**Exercise**
Produce an exact copy of the first line of the data below and each line after it, please, up to and including the one with "## (1) The molecule".

==================================================

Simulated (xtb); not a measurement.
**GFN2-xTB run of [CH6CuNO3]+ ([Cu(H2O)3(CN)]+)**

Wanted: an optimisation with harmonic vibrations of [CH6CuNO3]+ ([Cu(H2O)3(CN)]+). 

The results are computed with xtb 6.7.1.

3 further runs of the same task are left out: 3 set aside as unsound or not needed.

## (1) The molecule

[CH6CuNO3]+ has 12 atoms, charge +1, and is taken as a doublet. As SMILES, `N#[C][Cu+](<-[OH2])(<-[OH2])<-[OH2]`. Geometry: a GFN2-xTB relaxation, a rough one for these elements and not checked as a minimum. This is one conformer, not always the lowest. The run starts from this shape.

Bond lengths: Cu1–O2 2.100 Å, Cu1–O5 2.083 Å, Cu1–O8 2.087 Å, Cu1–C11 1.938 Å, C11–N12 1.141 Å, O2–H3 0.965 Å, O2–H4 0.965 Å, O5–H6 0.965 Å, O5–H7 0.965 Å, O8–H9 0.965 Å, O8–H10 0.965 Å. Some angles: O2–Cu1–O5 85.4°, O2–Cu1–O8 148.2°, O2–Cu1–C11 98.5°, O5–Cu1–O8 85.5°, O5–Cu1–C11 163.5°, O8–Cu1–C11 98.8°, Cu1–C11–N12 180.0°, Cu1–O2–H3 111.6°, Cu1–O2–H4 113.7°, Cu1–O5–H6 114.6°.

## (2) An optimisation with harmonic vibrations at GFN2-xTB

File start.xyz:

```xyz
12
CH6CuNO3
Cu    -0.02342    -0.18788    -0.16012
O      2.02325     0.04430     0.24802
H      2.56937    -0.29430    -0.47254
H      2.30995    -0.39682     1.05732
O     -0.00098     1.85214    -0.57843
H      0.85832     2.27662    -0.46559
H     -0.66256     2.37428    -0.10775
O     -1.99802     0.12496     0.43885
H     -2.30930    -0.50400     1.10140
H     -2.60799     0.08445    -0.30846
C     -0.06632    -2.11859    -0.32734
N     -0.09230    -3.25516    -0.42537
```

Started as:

==================================================

**Answer area**
Simulated (xtb); not a measurement.
**GFN2-xTB run of [CH6CuNO3]+ ([Cu(H2O)3(CN)]+)**

Wanted: an optimisation with harmonic vibrations of [CH6CuNO3]+ ([Cu(H2O)3(CN)]+). 

The results are computed with xtb 6.7.1.

3 further runs of the same task are left out: 3 set aside as unsound or not needed.

## (1) The molecule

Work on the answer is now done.